**DATA EXCERPTS**
+-------+

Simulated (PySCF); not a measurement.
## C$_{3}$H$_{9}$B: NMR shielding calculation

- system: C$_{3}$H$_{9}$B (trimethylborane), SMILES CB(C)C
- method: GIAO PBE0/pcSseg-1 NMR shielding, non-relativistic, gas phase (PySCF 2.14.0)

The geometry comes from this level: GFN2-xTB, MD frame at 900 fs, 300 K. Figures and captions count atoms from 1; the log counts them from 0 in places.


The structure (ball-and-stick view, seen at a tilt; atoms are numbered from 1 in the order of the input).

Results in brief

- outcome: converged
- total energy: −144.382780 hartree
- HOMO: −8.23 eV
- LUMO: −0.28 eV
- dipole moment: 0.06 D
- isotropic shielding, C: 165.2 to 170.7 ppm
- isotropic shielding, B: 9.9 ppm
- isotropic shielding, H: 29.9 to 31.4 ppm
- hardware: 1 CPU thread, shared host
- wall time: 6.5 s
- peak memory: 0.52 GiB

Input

+-------+

**EXERCISE**
Precisely reproduce the lines of the entries, beginning at the first and ending at the one containing "The geometry comes". Add nothing.

**YOUR SOLUTION**
Simulated (PySCF); not a measurement.
## C$_{3}$H$_{9}$B: NMR shielding calculation

- system: C$_{3}$H$_{9}$B (trimethylborane), SMILES CB(C)C
- method: GIAO PBE0/pcSseg-1 NMR shielding, non-relativistic, gas phase (PySCF 2.14.0)

The geometry comes from this level: GFN2-xTB, MD frame at 900 fs, 300 K. Figures and captions count atoms from 1; the log counts them from 0 in places.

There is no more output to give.